**Brief:**
Every line from the first in the listing below to the line containing "A: a slab of" is to be repeated exactly, and no line past it.

**Data section:**
##########

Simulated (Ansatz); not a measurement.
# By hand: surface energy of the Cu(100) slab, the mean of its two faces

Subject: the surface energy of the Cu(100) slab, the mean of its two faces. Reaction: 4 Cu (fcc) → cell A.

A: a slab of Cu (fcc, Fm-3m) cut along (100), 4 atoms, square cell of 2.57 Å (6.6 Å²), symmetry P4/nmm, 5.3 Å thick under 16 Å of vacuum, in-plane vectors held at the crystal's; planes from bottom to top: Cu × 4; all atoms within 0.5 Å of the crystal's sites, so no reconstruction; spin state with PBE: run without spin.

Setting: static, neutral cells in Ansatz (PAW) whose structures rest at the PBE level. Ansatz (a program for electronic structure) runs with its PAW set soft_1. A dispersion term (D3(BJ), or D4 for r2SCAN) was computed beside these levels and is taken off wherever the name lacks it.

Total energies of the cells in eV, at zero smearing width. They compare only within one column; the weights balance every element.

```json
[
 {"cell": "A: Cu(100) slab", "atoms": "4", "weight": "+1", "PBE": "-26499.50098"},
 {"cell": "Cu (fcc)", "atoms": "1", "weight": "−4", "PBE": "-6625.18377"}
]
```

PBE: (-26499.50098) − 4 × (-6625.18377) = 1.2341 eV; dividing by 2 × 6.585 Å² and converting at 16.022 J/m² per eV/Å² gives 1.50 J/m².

##########

**Result:**
Simulated (Ansatz); not a measurement.
# By hand: surface energy of the Cu(100) slab, the mean of its two faces

Subject: the surface energy of the Cu(100) slab, the mean of its two faces. Reaction: 4 Cu (fcc) → cell A.

A: a slab of Cu (fcc, Fm-3m) cut along (100), 4 atoms, square cell of 2.57 Å (6.6 Å²), symmetry P4/nmm, 5.3 Å thick under 16 Å of vacuum, in-plane vectors held at the crystal's; planes from bottom to top: Cu × 4; all atoms within 0.5 Å of the crystal's sites, so no reconstruction; spin state with PBE: run without spin.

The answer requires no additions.